(Dataset excerpts)
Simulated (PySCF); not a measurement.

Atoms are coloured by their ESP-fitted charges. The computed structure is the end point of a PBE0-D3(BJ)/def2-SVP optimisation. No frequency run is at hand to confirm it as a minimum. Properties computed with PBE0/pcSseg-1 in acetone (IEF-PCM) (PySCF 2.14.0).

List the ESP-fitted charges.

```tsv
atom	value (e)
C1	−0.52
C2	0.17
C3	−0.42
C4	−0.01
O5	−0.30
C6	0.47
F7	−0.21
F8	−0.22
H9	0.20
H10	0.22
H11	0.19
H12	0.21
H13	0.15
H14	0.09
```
(End Dataset excerpts)

## Work instruction
All entries shown above should be duplicated without a single difference.

## Answer section
Simulated (PySCF); not a measurement.

Atoms are coloured by their ESP-fitted charges. The computed structure is the end point of a PBE0-D3(BJ)/def2-SVP optimisation. No frequency run is at hand to confirm it as a minimum. Properties computed with PBE0/pcSseg-1 in acetone (IEF-PCM) (PySCF 2.14.0).

List the ESP-fitted charges.

```tsv
atom	value (e)
C1	−0.52
C2	0.17
C3	−0.42
C4	−0.01
O5	−0.30
C6	0.47
F7	−0.21
F8	−0.22
H9	0.20
H10	0.22
H11	0.19
H12	0.21
H13	0.15
H14	0.09
```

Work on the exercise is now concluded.